_WORK ORDER_
Stop after the line containing "Caveat: the PAW"; retype every line of the data before it exactly, starting from the first.

□ □ □ □ □ □ □

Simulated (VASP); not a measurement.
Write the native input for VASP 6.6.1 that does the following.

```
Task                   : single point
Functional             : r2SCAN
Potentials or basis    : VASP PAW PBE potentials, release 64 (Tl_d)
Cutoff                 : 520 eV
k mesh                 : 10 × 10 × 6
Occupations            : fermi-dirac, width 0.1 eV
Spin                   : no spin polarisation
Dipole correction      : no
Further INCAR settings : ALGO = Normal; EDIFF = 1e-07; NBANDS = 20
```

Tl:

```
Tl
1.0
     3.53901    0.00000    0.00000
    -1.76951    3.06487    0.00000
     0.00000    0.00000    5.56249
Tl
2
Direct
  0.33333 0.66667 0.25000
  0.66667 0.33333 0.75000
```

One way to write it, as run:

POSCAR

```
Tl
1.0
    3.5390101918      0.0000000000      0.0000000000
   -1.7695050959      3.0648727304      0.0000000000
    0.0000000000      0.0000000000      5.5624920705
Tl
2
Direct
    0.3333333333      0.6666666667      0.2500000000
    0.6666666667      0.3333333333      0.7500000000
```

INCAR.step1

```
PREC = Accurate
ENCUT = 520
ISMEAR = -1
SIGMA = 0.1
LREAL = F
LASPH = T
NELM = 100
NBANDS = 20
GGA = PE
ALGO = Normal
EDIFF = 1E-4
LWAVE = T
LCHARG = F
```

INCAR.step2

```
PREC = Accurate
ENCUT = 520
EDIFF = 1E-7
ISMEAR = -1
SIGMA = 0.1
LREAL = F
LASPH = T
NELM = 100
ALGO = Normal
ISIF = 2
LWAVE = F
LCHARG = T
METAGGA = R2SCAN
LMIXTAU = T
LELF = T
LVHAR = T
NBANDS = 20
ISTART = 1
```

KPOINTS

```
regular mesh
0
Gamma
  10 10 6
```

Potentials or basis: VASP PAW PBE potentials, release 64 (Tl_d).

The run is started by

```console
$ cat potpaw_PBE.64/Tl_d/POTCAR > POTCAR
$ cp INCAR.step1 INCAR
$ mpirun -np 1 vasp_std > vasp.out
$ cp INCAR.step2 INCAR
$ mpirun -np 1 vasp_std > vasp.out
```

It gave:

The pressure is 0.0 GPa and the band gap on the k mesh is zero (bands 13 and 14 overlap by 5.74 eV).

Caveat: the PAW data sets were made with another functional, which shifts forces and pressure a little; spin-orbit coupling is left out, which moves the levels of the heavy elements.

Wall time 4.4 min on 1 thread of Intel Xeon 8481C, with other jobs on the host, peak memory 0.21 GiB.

□ □ □ □ □ □ □

_ANSWER SECTION_
Simulated (VASP); not a measurement.
Write the native input for VASP 6.6.1 that does the following.

```
Task                   : single point
Functional             : r2SCAN
Potentials or basis    : VASP PAW PBE potentials, release 64 (Tl_d)
Cutoff                 : 520 eV
k mesh                 : 10 × 10 × 6
Occupations            : fermi-dirac, width 0.1 eV
Spin                   : no spin polarisation
Dipole correction      : no
Further INCAR settings : ALGO = Normal; EDIFF = 1e-07; NBANDS = 20
```

Tl:

```
Tl
1.0
     3.53901    0.00000    0.00000
    -1.76951    3.06487    0.00000
     0.00000    0.00000    5.56249
Tl
2
Direct
  0.33333 0.66667 0.25000
  0.66667 0.33333 0.75000
```

One way to write it, as run:

POSCAR

```
Tl
1.0
    3.5390101918      0.0000000000      0.0000000000
   -1.7695050959      3.0648727304      0.0000000000
    0.0000000000      0.0000000000      5.5624920705
Tl
2
Direct
    0.3333333333      0.6666666667      0.2500000000
    0.6666666667      0.3333333333      0.7500000000
```

INCAR.step1

```
PREC = Accurate
ENCUT = 520
ISMEAR = -1
SIGMA = 0.1
LREAL = F
LASPH = T
NELM = 100
NBANDS = 20
GGA = PE
ALGO = Normal
EDIFF = 1E-4
LWAVE = T
LCHARG = F
```

INCAR.step2

```
PREC = Accurate
ENCUT = 520
EDIFF = 1E-7
ISMEAR = -1
SIGMA = 0.1
LREAL = F
LASPH = T
NELM = 100
ALGO = Normal
ISIF = 2
LWAVE = F
LCHARG = T
METAGGA = R2SCAN
LMIXTAU = T
LELF = T
LVHAR = T
NBANDS = 20
ISTART = 1
```

KPOINTS

```
regular mesh
0
Gamma
  10 10 6
```

Potentials or basis: VASP PAW PBE potentials, release 64 (Tl_d).

The run is started by

```console
$ cat potpaw_PBE.64/Tl_d/POTCAR > POTCAR
$ cp INCAR.step1 INCAR
$ mpirun -np 1 vasp_std > vasp.out
$ cp INCAR.step2 INCAR
$ mpirun -np 1 vasp_std > vasp.out
```

It gave:

The pressure is 0.0 GPa and the band gap on the k mesh is zero (bands 13 and 14 overlap by 5.74 eV).

Caveat: the PAW data sets were made with another functional, which shifts forces and pressure a little; spin-orbit coupling is left out, which moves the levels of the heavy elements.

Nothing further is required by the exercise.